BRIEF >> Copy every line below. Do not alter any of them.

▶

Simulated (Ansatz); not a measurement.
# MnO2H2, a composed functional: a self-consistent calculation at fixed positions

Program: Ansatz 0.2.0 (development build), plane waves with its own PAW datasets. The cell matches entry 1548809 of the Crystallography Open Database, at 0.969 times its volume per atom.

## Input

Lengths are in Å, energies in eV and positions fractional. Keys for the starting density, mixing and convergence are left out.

◀

RESPONSE AREA >>
Simulated (Ansatz); not a measurement.
# MnO2H2, a composed functional: a self-consistent calculation at fixed positions

Program: Ansatz 0.2.0 (development build), plane waves with its own PAW datasets. The cell matches entry 1548809 of the Crystallography Open Database, at 0.969 times its volume per atom.

## Input

Lengths are in Å, energies in eV and positions fractional. Keys for the starting density, mixing and convergence are left out.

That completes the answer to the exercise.